### WORK ORDER
Within the listing below, the lines to output run from the one containing "NELMDL = -8 |" through the one containing "Question: How long"; copy them exactly and nothing else.

════════════════════
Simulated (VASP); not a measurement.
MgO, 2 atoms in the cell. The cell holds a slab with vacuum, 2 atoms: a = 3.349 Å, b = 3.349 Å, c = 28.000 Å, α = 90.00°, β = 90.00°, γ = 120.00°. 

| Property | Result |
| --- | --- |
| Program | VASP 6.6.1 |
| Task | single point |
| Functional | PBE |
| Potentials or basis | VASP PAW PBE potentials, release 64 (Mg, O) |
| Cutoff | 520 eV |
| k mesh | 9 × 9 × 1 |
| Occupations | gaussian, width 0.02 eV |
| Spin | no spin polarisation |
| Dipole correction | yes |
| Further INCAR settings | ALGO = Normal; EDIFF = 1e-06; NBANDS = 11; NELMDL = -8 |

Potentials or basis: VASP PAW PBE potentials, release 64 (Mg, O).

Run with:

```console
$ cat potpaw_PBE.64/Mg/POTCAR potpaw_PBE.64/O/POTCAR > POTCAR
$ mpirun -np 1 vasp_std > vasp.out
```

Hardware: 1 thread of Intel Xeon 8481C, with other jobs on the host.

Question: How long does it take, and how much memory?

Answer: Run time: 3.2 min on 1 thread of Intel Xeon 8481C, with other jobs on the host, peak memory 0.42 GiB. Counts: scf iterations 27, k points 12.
════════════════════

### WRITTEN ANSWER
| Further INCAR settings | ALGO = Normal; EDIFF = 1e-06; NBANDS = 11; NELMDL = -8 |

Potentials or basis: VASP PAW PBE potentials, release 64 (Mg, O).

Run with:

```console
$ cat potpaw_PBE.64/Mg/POTCAR potpaw_PBE.64/O/POTCAR > POTCAR
$ mpirun -np 1 vasp_std > vasp.out
```

Hardware: 1 thread of Intel Xeon 8481C, with other jobs on the host.

Question: How long does it take, and how much memory?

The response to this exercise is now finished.